--------------------------------------------------
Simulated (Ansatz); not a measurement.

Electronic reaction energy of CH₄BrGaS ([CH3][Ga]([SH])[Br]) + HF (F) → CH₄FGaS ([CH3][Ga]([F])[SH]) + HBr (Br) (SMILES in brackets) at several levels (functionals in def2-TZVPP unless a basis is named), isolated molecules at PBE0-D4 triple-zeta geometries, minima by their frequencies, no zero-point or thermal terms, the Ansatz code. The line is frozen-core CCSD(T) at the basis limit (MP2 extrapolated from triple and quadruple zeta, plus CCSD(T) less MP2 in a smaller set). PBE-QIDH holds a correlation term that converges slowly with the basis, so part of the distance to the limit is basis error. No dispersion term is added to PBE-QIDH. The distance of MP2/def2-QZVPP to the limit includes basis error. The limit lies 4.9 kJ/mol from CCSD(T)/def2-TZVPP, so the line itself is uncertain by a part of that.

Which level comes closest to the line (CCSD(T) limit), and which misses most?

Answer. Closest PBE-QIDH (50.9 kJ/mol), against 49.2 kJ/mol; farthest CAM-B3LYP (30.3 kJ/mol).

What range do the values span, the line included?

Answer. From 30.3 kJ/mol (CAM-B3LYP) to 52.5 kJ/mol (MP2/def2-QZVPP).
--------------------------------------------------

Brief: Up to and including the line with "What range do", repeat the data exactly, starting from its first line; nothing else belongs in the response.

Your response:
Simulated (Ansatz); not a measurement.

Electronic reaction energy of CH₄BrGaS ([CH3][Ga]([SH])[Br]) + HF (F) → CH₄FGaS ([CH3][Ga]([F])[SH]) + HBr (Br) (SMILES in brackets) at several levels (functionals in def2-TZVPP unless a basis is named), isolated molecules at PBE0-D4 triple-zeta geometries, minima by their frequencies, no zero-point or thermal terms, the Ansatz code. The line is frozen-core CCSD(T) at the basis limit (MP2 extrapolated from triple and quadruple zeta, plus CCSD(T) less MP2 in a smaller set). PBE-QIDH holds a correlation term that converges slowly with the basis, so part of the distance to the limit is basis error. No dispersion term is added to PBE-QIDH. The distance of MP2/def2-QZVPP to the limit includes basis error. The limit lies 4.9 kJ/mol from CCSD(T)/def2-TZVPP, so the line itself is uncertain by a part of that.

Which level comes closest to the line (CCSD(T) limit), and which misses most?

Answer. Closest PBE-QIDH (50.9 kJ/mol), against 49.2 kJ/mol; farthest CAM-B3LYP (30.3 kJ/mol).

What range do the values span, the line included?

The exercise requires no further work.